Material supplied below:
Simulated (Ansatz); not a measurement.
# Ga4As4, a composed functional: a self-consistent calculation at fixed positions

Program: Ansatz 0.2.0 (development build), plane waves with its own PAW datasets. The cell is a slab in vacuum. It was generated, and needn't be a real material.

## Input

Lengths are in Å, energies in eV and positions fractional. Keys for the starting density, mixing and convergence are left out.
End of Material supplied.

Work task:
Leave out every line after the one with "Program: Ansatz 0.2.0". Reproduce the material above exactly from its first line through that line.

Problem solution:
Simulated (Ansatz); not a measurement.
# Ga4As4, a composed functional: a self-consistent calculation at fixed positions

Program: Ansatz 0.2.0 (development build), plane waves with its own PAW datasets. The cell is a slab in vacuum. It was generated, and needn't be a real material.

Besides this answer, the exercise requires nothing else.